_Exercise_
The lines from the start of the data through the line containing "energy, lowest first." are to be reproduced exactly, both ends included.

_Study material_
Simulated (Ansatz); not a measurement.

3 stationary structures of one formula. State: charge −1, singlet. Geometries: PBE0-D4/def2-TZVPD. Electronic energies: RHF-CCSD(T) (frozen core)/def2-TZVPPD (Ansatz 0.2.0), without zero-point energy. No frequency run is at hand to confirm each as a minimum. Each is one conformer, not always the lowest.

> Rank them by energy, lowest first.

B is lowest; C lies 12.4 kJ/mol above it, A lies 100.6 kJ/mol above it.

_Exercise response_
Simulated (Ansatz); not a measurement.

3 stationary structures of one formula. State: charge −1, singlet. Geometries: PBE0-D4/def2-TZVPD. Electronic energies: RHF-CCSD(T) (frozen core)/def2-TZVPPD (Ansatz 0.2.0), without zero-point energy. No frequency run is at hand to confirm each as a minimum. Each is one conformer, not always the lowest.

> Rank them by energy, lowest first.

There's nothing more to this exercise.